▸ **Supplied information**:
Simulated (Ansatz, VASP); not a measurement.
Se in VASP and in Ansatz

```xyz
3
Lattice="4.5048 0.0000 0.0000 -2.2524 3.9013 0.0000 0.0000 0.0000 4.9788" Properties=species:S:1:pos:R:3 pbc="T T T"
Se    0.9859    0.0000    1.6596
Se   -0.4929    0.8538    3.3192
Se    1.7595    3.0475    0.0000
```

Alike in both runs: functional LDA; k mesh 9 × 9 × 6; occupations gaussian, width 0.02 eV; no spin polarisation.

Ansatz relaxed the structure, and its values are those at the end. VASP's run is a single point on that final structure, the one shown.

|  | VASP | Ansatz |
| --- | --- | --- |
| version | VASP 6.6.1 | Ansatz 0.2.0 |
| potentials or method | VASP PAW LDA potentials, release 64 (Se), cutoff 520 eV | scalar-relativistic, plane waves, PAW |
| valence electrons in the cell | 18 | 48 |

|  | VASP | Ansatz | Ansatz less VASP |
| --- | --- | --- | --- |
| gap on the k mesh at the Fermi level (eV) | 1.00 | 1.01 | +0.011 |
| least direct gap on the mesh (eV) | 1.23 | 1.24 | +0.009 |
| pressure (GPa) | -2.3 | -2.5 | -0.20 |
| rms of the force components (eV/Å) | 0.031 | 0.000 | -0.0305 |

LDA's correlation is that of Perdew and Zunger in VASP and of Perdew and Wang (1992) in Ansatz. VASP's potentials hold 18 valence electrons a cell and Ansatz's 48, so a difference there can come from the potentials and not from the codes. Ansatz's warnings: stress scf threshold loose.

▸ **Assigned task**: Return exactly the lines above from the line that has "Alike in both" through the line that has "less VASP |", inclusive, and nothing else.

▸ **Answer section**:
Alike in both runs: functional LDA; k mesh 9 × 9 × 6; occupations gaussian, width 0.02 eV; no spin polarisation.

Ansatz relaxed the structure, and its values are those at the end. VASP's run is a single point on that final structure, the one shown.

|  | VASP | Ansatz |
| --- | --- | --- |
| version | VASP 6.6.1 | Ansatz 0.2.0 |
| potentials or method | VASP PAW LDA potentials, release 64 (Se), cutoff 520 eV | scalar-relativistic, plane waves, PAW |
| valence electrons in the cell | 18 | 48 |

|  | VASP | Ansatz | Ansatz less VASP |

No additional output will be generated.